##########
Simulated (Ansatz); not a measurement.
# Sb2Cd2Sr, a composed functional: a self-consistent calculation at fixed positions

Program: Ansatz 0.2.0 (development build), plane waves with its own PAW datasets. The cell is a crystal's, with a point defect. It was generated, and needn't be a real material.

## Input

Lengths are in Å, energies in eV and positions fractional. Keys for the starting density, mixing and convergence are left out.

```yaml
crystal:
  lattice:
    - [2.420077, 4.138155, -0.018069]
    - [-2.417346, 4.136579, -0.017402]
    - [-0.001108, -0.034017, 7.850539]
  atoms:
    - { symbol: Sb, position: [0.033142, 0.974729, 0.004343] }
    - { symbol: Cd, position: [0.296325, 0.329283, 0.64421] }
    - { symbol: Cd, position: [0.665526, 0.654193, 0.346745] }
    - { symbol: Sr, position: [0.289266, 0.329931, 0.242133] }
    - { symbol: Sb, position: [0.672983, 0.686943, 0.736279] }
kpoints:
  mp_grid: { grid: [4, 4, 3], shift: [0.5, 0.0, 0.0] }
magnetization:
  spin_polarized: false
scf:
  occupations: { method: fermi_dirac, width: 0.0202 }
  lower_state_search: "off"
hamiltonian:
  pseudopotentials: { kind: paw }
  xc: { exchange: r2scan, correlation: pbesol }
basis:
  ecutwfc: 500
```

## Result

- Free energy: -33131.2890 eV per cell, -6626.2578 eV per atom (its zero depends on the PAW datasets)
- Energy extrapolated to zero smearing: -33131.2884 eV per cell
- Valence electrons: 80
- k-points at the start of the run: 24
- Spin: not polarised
##########

## Assignment
Proceeding from the line containing "- Energy extrapolated" through the line containing "- k-points at the start of the run: 24", transcribe the lines above exactly, both end lines included.

## Answer section
- Energy extrapolated to zero smearing: -33131.2884 eV per cell
- Valence electrons: 80
- k-points at the start of the run: 24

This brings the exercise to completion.